• _DATA FOR ANALYSIS_
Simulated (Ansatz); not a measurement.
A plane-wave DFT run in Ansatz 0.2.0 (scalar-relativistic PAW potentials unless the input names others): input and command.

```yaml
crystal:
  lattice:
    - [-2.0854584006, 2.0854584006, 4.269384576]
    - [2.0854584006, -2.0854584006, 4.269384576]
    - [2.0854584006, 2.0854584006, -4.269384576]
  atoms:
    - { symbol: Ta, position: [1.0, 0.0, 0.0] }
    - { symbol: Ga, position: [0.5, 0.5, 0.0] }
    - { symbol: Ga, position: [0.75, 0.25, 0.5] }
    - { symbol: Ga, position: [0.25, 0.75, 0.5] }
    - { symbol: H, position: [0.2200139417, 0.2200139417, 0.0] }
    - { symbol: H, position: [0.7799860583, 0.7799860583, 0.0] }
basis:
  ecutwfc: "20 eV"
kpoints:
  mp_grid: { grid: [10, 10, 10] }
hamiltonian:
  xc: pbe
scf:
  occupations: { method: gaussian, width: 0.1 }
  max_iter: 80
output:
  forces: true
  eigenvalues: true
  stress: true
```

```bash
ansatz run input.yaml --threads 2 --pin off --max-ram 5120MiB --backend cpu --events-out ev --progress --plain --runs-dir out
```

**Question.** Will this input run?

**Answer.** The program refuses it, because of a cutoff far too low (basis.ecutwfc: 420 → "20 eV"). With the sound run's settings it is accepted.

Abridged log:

• _WORK TASK_
Would you please copy, word for word, everything above from the line containing "A plane-wave DFT" down to the line containing "it is accepted.", those two lines included?

• _EXERCISE OUTPUT_
A plane-wave DFT run in Ansatz 0.2.0 (scalar-relativistic PAW potentials unless the input names others): input and command.

```yaml
crystal:
  lattice:
    - [-2.0854584006, 2.0854584006, 4.269384576]
    - [2.0854584006, -2.0854584006, 4.269384576]
    - [2.0854584006, 2.0854584006, -4.269384576]
  atoms:
    - { symbol: Ta, position: [1.0, 0.0, 0.0] }
    - { symbol: Ga, position: [0.5, 0.5, 0.0] }
    - { symbol: Ga, position: [0.75, 0.25, 0.5] }
    - { symbol: Ga, position: [0.25, 0.75, 0.5] }
    - { symbol: H, position: [0.2200139417, 0.2200139417, 0.0] }
    - { symbol: H, position: [0.7799860583, 0.7799860583, 0.0] }
basis:
  ecutwfc: "20 eV"
kpoints:
  mp_grid: { grid: [10, 10, 10] }
hamiltonian:
  xc: pbe
scf:
  occupations: { method: gaussian, width: 0.1 }
  max_iter: 80
output:
  forces: true
  eigenvalues: true
  stress: true
```

```bash
ansatz run input.yaml --threads 2 --pin off --max-ram 5120MiB --backend cpu --events-out ev --progress --plain --runs-dir out
```

**Question.** Will this input run?

**Answer.** The program refuses it, because of a cutoff far too low (basis.ecutwfc: 420 → "20 eV"). With the sound run's settings it is accepted.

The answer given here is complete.